Everything in the listing below from the line containing "7 | band 8 |" through the line containing "4.60 | 5.46 |" must be repeated exactly; the remaining lines are not wanted.

STUDY MATERIAL:
......

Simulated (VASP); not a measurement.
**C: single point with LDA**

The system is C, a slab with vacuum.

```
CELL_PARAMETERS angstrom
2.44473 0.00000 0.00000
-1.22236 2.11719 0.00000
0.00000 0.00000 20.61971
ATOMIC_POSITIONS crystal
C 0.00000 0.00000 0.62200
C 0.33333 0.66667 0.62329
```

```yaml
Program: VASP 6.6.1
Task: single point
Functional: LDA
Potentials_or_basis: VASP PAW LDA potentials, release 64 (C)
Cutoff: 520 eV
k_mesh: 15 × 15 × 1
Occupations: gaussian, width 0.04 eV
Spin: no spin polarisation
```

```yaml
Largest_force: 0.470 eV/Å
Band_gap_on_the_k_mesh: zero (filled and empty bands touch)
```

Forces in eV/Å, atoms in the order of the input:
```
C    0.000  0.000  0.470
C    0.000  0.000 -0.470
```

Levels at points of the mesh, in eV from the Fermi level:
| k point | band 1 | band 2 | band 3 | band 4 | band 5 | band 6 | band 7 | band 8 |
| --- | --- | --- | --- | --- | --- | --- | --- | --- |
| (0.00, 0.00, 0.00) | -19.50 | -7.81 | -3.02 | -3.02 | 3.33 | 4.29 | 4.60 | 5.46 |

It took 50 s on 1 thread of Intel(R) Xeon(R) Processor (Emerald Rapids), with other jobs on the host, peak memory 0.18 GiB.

......

RESULT:
| k point | band 1 | band 2 | band 3 | band 4 | band 5 | band 6 | band 7 | band 8 |
| --- | --- | --- | --- | --- | --- | --- | --- | --- |
| (0.00, 0.00, 0.00) | -19.50 | -7.81 | -3.02 | -3.02 | 3.33 | 4.29 | 4.60 | 5.46 |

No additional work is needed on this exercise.